» **WORK INSTRUCTION**
Set down a word-for-word copy of the data below, limited to the lines from the first through the line with "Another coverage, to".

══════════════════════════════

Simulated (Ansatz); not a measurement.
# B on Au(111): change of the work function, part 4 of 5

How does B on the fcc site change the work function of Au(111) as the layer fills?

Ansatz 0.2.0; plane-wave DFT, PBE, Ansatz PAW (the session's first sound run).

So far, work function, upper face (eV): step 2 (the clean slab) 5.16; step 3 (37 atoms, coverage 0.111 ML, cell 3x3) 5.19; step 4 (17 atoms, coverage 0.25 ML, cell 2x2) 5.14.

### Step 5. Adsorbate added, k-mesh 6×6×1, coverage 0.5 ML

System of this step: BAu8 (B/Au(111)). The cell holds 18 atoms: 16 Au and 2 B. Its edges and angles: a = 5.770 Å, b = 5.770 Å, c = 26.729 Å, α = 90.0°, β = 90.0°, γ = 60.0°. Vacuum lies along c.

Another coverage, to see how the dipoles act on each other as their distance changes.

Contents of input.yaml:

══════════════════════════════

» **WRITTEN ANSWER**
Simulated (Ansatz); not a measurement.
# B on Au(111): change of the work function, part 4 of 5

How does B on the fcc site change the work function of Au(111) as the layer fills?

Ansatz 0.2.0; plane-wave DFT, PBE, Ansatz PAW (the session's first sound run).

So far, work function, upper face (eV): step 2 (the clean slab) 5.16; step 3 (37 atoms, coverage 0.111 ML, cell 3x3) 5.19; step 4 (17 atoms, coverage 0.25 ML, cell 2x2) 5.14.

### Step 5. Adsorbate added, k-mesh 6×6×1, coverage 0.5 ML

System of this step: BAu8 (B/Au(111)). The cell holds 18 atoms: 16 Au and 2 B. Its edges and angles: a = 5.770 Å, b = 5.770 Å, c = 26.729 Å, α = 90.0°, β = 90.0°, γ = 60.0°. Vacuum lies along c.

Another coverage, to see how the dipoles act on each other as their distance changes.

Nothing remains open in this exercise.